Activity: Exactly the lines from the top of the records below through the one containing "It goes on from" must be set down, with no line added or dropped.

[Opening Data shown section]
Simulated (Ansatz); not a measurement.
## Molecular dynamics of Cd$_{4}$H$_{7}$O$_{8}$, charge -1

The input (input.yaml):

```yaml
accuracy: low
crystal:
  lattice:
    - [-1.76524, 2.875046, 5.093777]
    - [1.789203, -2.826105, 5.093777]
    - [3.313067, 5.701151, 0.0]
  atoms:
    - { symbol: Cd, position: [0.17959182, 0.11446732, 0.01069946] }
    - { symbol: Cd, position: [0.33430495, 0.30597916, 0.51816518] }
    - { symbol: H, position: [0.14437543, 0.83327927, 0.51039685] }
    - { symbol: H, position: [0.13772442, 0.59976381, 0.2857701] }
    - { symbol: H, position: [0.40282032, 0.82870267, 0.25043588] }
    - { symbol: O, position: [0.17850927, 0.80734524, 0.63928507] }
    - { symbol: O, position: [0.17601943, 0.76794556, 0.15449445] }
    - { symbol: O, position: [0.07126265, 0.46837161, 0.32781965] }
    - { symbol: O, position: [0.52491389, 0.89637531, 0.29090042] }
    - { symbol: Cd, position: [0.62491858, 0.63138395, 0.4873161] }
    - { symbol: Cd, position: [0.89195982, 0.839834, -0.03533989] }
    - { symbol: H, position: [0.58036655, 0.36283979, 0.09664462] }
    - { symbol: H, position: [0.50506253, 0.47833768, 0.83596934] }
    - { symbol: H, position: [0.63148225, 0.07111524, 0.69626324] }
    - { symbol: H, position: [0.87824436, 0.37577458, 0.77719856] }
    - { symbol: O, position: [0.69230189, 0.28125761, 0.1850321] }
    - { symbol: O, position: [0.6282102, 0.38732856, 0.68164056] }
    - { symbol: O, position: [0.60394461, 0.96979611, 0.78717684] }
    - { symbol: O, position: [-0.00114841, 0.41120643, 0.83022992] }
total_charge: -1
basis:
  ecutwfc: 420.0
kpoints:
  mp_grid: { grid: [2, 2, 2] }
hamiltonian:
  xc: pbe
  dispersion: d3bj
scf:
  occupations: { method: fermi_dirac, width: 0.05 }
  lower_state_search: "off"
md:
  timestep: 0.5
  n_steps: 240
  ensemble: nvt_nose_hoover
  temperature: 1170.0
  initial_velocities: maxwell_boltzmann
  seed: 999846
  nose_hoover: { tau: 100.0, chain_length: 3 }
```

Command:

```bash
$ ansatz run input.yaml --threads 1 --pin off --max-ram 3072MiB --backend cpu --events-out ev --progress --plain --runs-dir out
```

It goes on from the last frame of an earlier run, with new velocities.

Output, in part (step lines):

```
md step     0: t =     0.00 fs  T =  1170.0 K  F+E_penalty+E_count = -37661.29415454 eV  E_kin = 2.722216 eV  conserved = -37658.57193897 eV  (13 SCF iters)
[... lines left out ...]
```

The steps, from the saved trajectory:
[Closing Data shown section]

Task result:
Simulated (Ansatz); not a measurement.
## Molecular dynamics of Cd$_{4}$H$_{7}$O$_{8}$, charge -1

The input (input.yaml):

```yaml
accuracy: low
crystal:
  lattice:
    - [-1.76524, 2.875046, 5.093777]
    - [1.789203, -2.826105, 5.093777]
    - [3.313067, 5.701151, 0.0]
  atoms:
    - { symbol: Cd, position: [0.17959182, 0.11446732, 0.01069946] }
    - { symbol: Cd, position: [0.33430495, 0.30597916, 0.51816518] }
    - { symbol: H, position: [0.14437543, 0.83327927, 0.51039685] }
    - { symbol: H, position: [0.13772442, 0.59976381, 0.2857701] }
    - { symbol: H, position: [0.40282032, 0.82870267, 0.25043588] }
    - { symbol: O, position: [0.17850927, 0.80734524, 0.63928507] }
    - { symbol: O, position: [0.17601943, 0.76794556, 0.15449445] }
    - { symbol: O, position: [0.07126265, 0.46837161, 0.32781965] }
    - { symbol: O, position: [0.52491389, 0.89637531, 0.29090042] }
    - { symbol: Cd, position: [0.62491858, 0.63138395, 0.4873161] }
    - { symbol: Cd, position: [0.89195982, 0.839834, -0.03533989] }
    - { symbol: H, position: [0.58036655, 0.36283979, 0.09664462] }
    - { symbol: H, position: [0.50506253, 0.47833768, 0.83596934] }
    - { symbol: H, position: [0.63148225, 0.07111524, 0.69626324] }
    - { symbol: H, position: [0.87824436, 0.37577458, 0.77719856] }
    - { symbol: O, position: [0.69230189, 0.28125761, 0.1850321] }
    - { symbol: O, position: [0.6282102, 0.38732856, 0.68164056] }
    - { symbol: O, position: [0.60394461, 0.96979611, 0.78717684] }
    - { symbol: O, position: [-0.00114841, 0.41120643, 0.83022992] }
total_charge: -1
basis:
  ecutwfc: 420.0
kpoints:
  mp_grid: { grid: [2, 2, 2] }
hamiltonian:
  xc: pbe
  dispersion: d3bj
scf:
  occupations: { method: fermi_dirac, width: 0.05 }
  lower_state_search: "off"
md:
  timestep: 0.5
  n_steps: 240
  ensemble: nvt_nose_hoover
  temperature: 1170.0
  initial_velocities: maxwell_boltzmann
  seed: 999846
  nose_hoover: { tau: 100.0, chain_length: 3 }
```

Command:

```bash
$ ansatz run input.yaml --threads 1 --pin off --max-ram 3072MiB --backend cpu --events-out ev --progress --plain --runs-dir out
```

It goes on from the last frame of an earlier run, with new velocities.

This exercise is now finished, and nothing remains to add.